####

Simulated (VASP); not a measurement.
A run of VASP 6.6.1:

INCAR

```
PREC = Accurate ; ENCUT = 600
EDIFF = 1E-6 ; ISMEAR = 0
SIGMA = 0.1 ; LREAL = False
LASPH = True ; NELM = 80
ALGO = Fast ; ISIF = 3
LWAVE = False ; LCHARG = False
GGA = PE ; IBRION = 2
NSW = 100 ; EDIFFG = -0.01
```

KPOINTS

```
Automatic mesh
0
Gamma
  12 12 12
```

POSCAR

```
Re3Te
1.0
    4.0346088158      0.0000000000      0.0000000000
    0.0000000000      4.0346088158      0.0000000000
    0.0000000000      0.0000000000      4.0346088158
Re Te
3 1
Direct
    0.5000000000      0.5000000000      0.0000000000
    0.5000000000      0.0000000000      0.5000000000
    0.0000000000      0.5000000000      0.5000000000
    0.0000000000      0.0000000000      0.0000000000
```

####

_Assigned task_: Repeat each of the records exactly as written.

_Task answer_:
Simulated (VASP); not a measurement.
A run of VASP 6.6.1:

INCAR

```
PREC = Accurate ; ENCUT = 600
EDIFF = 1E-6 ; ISMEAR = 0
SIGMA = 0.1 ; LREAL = False
LASPH = True ; NELM = 80
ALGO = Fast ; ISIF = 3
LWAVE = False ; LCHARG = False
GGA = PE ; IBRION = 2
NSW = 100 ; EDIFFG = -0.01
```

KPOINTS

```
Automatic mesh
0
Gamma
  12 12 12
```

POSCAR

```
Re3Te
1.0
    4.0346088158      0.0000000000      0.0000000000
    0.0000000000      4.0346088158      0.0000000000
    0.0000000000      0.0000000000      4.0346088158
Re Te
3 1
Direct
    0.5000000000      0.5000000000      0.0000000000
    0.5000000000      0.0000000000      0.5000000000
    0.0000000000      0.5000000000      0.5000000000
    0.0000000000      0.0000000000      0.0000000000
```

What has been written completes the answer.